> Exercise
For the records below, print every one exactly, with nothing dropped.

━━━━━━━━━━

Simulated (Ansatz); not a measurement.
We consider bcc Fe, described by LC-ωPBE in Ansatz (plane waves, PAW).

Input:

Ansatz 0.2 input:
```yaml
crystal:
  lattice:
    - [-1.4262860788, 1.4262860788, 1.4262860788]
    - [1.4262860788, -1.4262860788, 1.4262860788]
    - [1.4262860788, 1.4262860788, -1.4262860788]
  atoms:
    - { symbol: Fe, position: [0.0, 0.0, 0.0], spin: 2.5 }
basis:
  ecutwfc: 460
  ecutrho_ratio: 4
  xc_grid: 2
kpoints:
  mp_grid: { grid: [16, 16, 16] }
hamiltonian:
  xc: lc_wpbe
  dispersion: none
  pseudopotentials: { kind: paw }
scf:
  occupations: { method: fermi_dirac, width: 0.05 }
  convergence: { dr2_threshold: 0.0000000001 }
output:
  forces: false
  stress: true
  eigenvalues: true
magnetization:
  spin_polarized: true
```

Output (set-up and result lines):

━━━━━━━━━━

> Exercise output
Simulated (Ansatz); not a measurement.
We consider bcc Fe, described by LC-ωPBE in Ansatz (plane waves, PAW).

Input:

Ansatz 0.2 input:
```yaml
crystal:
  lattice:
    - [-1.4262860788, 1.4262860788, 1.4262860788]
    - [1.4262860788, -1.4262860788, 1.4262860788]
    - [1.4262860788, 1.4262860788, -1.4262860788]
  atoms:
    - { symbol: Fe, position: [0.0, 0.0, 0.0], spin: 2.5 }
basis:
  ecutwfc: 460
  ecutrho_ratio: 4
  xc_grid: 2
kpoints:
  mp_grid: { grid: [16, 16, 16] }
hamiltonian:
  xc: lc_wpbe
  dispersion: none
  pseudopotentials: { kind: paw }
scf:
  occupations: { method: fermi_dirac, width: 0.05 }
  convergence: { dr2_threshold: 0.0000000001 }
output:
  forces: false
  stress: true
  eigenvalues: true
magnetization:
  spin_polarized: true
```

Output (set-up and result lines):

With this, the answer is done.